As the answer, set down the lines below from the one containing "-92.21304 | -0.26292 |" through the one containing "-92.24290 | -0.33404 |", exactly and inclusively, and no others.

##### DATA FOR REVIEW #####

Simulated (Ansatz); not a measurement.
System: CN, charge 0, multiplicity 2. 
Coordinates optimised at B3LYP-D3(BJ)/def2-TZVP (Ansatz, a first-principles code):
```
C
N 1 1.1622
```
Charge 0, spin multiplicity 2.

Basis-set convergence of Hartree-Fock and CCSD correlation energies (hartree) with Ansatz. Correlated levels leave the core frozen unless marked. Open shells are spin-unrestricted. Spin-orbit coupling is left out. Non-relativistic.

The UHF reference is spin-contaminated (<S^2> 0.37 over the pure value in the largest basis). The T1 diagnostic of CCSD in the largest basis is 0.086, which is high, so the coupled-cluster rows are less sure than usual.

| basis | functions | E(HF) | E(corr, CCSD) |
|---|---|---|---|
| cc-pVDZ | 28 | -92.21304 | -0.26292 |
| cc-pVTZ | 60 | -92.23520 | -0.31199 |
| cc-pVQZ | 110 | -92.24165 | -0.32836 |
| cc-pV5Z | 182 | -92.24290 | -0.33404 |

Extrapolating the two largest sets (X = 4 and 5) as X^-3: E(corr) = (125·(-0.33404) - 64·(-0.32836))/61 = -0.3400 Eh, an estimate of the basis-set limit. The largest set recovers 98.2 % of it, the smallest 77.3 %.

#####

## WRITTEN SOLUTION
| cc-pVDZ | 28 | -92.21304 | -0.26292 |
| cc-pVTZ | 60 | -92.23520 | -0.31199 |
| cc-pVQZ | 110 | -92.24165 | -0.32836 |
| cc-pV5Z | 182 | -92.24290 | -0.33404 |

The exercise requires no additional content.